-- Data extracts follows --
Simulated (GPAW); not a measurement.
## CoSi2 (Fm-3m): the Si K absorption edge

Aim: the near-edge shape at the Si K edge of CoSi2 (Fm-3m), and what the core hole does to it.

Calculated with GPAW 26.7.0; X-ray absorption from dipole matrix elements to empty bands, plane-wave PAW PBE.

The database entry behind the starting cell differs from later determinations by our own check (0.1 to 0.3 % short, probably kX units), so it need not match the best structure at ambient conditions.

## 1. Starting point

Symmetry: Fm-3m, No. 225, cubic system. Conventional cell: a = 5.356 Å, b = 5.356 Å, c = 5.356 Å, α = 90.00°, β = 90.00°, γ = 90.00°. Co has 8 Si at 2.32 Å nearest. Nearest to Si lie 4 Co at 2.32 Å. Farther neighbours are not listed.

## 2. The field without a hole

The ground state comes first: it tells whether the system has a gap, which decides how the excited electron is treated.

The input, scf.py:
-- Data extracts concluded --

[Assigned task] Would you reproduce every record above exactly as it appears?

[Written answer]
Simulated (GPAW); not a measurement.
## CoSi2 (Fm-3m): the Si K absorption edge

Aim: the near-edge shape at the Si K edge of CoSi2 (Fm-3m), and what the core hole does to it.

Calculated with GPAW 26.7.0; X-ray absorption from dipole matrix elements to empty bands, plane-wave PAW PBE.

The database entry behind the starting cell differs from later determinations by our own check (0.1 to 0.3 % short, probably kX units), so it need not match the best structure at ambient conditions.

## 1. Starting point

Symmetry: Fm-3m, No. 225, cubic system. Conventional cell: a = 5.356 Å, b = 5.356 Å, c = 5.356 Å, α = 90.00°, β = 90.00°, γ = 90.00°. Co has 8 Si at 2.32 Å nearest. Nearest to Si lie 4 Co at 2.32 Å. Farther neighbours are not listed.

## 2. The field without a hole

The ground state comes first: it tells whether the system has a gap, which decides how the excited electron is treated.

The input, scf.py:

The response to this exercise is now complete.